- _Assigned task_
From the first line through the one containing "plane (+0.41 %)", restate the listing word for word, and give no other lines.

- _Entries supplied_
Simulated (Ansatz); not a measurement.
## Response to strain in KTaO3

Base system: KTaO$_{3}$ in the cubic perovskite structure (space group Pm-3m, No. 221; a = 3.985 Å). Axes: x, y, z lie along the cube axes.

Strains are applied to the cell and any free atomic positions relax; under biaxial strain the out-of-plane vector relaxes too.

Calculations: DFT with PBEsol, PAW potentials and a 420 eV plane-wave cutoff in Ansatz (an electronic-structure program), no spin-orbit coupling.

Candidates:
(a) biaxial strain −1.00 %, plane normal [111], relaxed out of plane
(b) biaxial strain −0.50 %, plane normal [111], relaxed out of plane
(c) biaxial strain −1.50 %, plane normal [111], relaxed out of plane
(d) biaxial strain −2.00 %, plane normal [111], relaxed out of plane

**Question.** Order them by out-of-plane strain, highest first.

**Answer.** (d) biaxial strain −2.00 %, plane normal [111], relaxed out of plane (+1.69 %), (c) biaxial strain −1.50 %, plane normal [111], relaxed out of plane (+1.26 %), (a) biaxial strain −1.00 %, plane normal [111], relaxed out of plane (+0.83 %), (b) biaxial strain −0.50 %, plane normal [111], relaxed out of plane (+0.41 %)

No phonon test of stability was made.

- _Answer section_
Simulated (Ansatz); not a measurement.
## Response to strain in KTaO3

Base system: KTaO$_{3}$ in the cubic perovskite structure (space group Pm-3m, No. 221; a = 3.985 Å). Axes: x, y, z lie along the cube axes.

Strains are applied to the cell and any free atomic positions relax; under biaxial strain the out-of-plane vector relaxes too.

Calculations: DFT with PBEsol, PAW potentials and a 420 eV plane-wave cutoff in Ansatz (an electronic-structure program), no spin-orbit coupling.

Candidates:
(a) biaxial strain −1.00 %, plane normal [111], relaxed out of plane
(b) biaxial strain −0.50 %, plane normal [111], relaxed out of plane
(c) biaxial strain −1.50 %, plane normal [111], relaxed out of plane
(d) biaxial strain −2.00 %, plane normal [111], relaxed out of plane

**Question.** Order them by out-of-plane strain, highest first.

**Answer.** (d) biaxial strain −2.00 %, plane normal [111], relaxed out of plane (+1.69 %), (c) biaxial strain −1.50 %, plane normal [111], relaxed out of plane (+1.26 %), (a) biaxial strain −1.00 %, plane normal [111], relaxed out of plane (+0.83 %), (b) biaxial strain −0.50 %, plane normal [111], relaxed out of plane (+0.41 %)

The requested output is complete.